## Work request
Each entry listed below should be reproduced word for word.

(Extracted entries begins)

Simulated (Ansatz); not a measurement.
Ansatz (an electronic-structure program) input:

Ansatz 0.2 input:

(Extracted entries ends)

## Answer box
Simulated (Ansatz); not a measurement.
Ansatz (an electronic-structure program) input:

Ansatz 0.2 input:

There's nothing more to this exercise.